* DATASET CONTENT *
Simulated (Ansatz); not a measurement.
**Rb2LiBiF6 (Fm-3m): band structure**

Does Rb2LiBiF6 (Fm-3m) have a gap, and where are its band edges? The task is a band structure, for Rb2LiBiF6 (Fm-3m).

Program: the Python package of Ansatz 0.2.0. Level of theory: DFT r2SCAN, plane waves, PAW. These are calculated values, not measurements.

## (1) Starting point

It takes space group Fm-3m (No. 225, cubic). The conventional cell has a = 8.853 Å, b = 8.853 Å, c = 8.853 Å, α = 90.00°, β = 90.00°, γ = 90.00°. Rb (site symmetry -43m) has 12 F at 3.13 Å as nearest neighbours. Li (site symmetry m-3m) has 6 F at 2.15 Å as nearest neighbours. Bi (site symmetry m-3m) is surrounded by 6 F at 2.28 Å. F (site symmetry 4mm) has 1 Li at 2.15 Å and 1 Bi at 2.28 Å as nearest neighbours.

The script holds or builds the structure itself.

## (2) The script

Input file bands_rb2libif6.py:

* WORK REQUEST *
Please reproduce exactly the lines above, beginning with the first and ending with the line that contains "## (1) Starting point", and include nothing outside that range.

* EXERCISE SOLUTION *
Simulated (Ansatz); not a measurement.
**Rb2LiBiF6 (Fm-3m): band structure**

Does Rb2LiBiF6 (Fm-3m) have a gap, and where are its band edges? The task is a band structure, for Rb2LiBiF6 (Fm-3m).

Program: the Python package of Ansatz 0.2.0. Level of theory: DFT r2SCAN, plane waves, PAW. These are calculated values, not measurements.

## (1) Starting point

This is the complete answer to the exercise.